++++ MATERIAL SHOWN ++++
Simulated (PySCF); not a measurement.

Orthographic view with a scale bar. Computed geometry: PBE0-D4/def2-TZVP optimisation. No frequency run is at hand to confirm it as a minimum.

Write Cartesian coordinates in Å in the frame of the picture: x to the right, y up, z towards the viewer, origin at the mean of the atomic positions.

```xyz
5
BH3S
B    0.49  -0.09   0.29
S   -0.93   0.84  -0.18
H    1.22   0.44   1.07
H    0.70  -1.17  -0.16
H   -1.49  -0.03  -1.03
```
++++

Each entry above should be restated exactly as supplied.

### WRITTEN SOLUTION:
Simulated (PySCF); not a measurement.

Orthographic view with a scale bar. Computed geometry: PBE0-D4/def2-TZVP optimisation. No frequency run is at hand to confirm it as a minimum.

Write Cartesian coordinates in Å in the frame of the picture: x to the right, y up, z towards the viewer, origin at the mean of the atomic positions.

```xyz
5
BH3S
B    0.49  -0.09   0.29
S   -0.93   0.84  -0.18
H    1.22   0.44   1.07
H    0.70  -1.17  -0.16
H   -1.49  -0.03  -1.03
```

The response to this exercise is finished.